== Segment start ==

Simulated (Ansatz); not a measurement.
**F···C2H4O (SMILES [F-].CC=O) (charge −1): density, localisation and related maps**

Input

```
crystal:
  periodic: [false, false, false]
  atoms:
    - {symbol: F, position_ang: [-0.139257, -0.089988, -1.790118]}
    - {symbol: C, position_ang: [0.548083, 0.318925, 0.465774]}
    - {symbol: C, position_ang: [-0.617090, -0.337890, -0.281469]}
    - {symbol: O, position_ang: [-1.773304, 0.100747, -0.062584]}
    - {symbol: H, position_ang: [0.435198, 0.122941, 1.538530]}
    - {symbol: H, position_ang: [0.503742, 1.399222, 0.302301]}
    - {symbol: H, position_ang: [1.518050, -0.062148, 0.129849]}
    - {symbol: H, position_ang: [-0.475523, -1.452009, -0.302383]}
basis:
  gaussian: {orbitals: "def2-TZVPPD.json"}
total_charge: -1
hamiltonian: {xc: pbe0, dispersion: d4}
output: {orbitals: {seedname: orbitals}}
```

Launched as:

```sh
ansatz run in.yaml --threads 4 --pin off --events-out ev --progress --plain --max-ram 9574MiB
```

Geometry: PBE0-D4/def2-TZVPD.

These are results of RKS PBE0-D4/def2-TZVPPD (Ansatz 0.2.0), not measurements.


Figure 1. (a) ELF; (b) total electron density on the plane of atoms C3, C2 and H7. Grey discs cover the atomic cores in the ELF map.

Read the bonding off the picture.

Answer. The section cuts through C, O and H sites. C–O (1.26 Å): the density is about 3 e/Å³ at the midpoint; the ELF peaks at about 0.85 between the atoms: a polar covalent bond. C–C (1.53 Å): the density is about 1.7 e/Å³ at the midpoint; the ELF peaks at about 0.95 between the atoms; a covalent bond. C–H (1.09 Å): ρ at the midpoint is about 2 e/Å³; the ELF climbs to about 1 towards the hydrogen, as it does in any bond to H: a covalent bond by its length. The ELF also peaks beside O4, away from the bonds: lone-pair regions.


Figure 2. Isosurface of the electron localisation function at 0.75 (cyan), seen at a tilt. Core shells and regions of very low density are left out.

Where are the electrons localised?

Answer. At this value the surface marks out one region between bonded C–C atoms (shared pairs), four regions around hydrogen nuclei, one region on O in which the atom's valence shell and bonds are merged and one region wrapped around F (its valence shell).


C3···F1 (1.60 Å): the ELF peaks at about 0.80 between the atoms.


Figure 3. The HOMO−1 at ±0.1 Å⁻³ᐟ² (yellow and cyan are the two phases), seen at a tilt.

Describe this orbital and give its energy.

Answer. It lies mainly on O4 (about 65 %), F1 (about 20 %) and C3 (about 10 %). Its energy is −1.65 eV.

== Segment end ==

Once you find the line containing "Read the bonding off the picture.", stop: reproduce exactly that line and every line of the data before it, and nothing else.

Simulated (Ansatz); not a measurement.
**F···C2H4O (SMILES [F-].CC=O) (charge −1): density, localisation and related maps**

Input

```
crystal:
  periodic: [false, false, false]
  atoms:
    - {symbol: F, position_ang: [-0.139257, -0.089988, -1.790118]}
    - {symbol: C, position_ang: [0.548083, 0.318925, 0.465774]}
    - {symbol: C, position_ang: [-0.617090, -0.337890, -0.281469]}
    - {symbol: O, position_ang: [-1.773304, 0.100747, -0.062584]}
    - {symbol: H, position_ang: [0.435198, 0.122941, 1.538530]}
    - {symbol: H, position_ang: [0.503742, 1.399222, 0.302301]}
    - {symbol: H, position_ang: [1.518050, -0.062148, 0.129849]}
    - {symbol: H, position_ang: [-0.475523, -1.452009, -0.302383]}
basis:
  gaussian: {orbitals: "def2-TZVPPD.json"}
total_charge: -1
hamiltonian: {xc: pbe0, dispersion: d4}
output: {orbitals: {seedname: orbitals}}
```

Launched as:

```sh
ansatz run in.yaml --threads 4 --pin off --events-out ev --progress --plain --max-ram 9574MiB
```

Geometry: PBE0-D4/def2-TZVPD.

These are results of RKS PBE0-D4/def2-TZVPPD (Ansatz 0.2.0), not measurements.


Figure 1. (a) ELF; (b) total electron density on the plane of atoms C3, C2 and H7. Grey discs cover the atomic cores in the ELF map.

Read the bonding off the picture.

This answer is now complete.